ASSIGNED TASK:
Starting at the line containing "Layers for a solidly mounted resonator" and ending at the line containing "Screening note. An", print every line of the material below exactly, both ends included, and stop there.

DATA FOR ANALYSIS:

──────

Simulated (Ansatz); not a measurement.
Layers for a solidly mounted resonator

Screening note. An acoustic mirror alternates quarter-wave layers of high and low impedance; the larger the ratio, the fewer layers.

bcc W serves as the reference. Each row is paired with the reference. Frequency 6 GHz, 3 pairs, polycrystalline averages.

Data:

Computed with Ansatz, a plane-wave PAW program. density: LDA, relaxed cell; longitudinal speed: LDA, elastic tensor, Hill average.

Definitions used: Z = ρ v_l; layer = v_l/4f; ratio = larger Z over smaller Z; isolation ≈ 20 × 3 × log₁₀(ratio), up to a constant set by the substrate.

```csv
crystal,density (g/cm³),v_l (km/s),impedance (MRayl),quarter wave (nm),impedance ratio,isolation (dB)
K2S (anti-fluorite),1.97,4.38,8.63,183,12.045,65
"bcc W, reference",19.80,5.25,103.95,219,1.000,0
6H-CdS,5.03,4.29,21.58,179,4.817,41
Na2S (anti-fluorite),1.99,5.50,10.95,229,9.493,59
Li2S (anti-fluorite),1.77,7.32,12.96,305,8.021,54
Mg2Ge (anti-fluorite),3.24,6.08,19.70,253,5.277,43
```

──────

TASK OUTPUT:
Layers for a solidly mounted resonator

Screening note. An acoustic mirror alternates quarter-wave layers of high and low impedance; the larger the ratio, the fewer layers.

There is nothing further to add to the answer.